★ ★ ★
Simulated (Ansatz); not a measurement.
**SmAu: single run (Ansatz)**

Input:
★ ★ ★

Work order: The material above must be returned word for word, complete.

Answer space:
Simulated (Ansatz); not a measurement.
**SmAu: single run (Ansatz)**

Input:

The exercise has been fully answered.